# REQUIRED ACTION:
Locate, in the data below, the line that contains "x: mole fraction;" and the line that contains "0.000438 | 1.81e-7 |"; reproduce exactly those two lines and every line between them, nothing more.

# # # # # # #

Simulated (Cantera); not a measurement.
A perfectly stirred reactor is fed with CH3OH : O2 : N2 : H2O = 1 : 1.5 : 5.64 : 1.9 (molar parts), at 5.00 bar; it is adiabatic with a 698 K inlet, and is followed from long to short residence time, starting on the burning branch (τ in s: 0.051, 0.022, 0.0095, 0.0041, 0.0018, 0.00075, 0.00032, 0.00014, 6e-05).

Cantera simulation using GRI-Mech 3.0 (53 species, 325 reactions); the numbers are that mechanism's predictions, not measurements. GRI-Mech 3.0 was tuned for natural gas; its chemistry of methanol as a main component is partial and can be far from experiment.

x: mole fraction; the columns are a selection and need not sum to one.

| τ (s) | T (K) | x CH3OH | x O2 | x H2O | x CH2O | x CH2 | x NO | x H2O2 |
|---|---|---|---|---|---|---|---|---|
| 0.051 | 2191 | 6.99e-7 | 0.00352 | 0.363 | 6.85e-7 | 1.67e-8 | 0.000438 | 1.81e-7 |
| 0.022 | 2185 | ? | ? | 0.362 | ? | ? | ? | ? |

# # # # # # #

# ANSWER SECTION:
x: mole fraction; the columns are a selection and need not sum to one.

| τ (s) | T (K) | x CH3OH | x O2 | x H2O | x CH2O | x CH2 | x NO | x H2O2 |
|---|---|---|---|---|---|---|---|---|
| 0.051 | 2191 | 6.99e-7 | 0.00352 | 0.363 | 6.85e-7 | 1.67e-8 | 0.000438 | 1.81e-7 |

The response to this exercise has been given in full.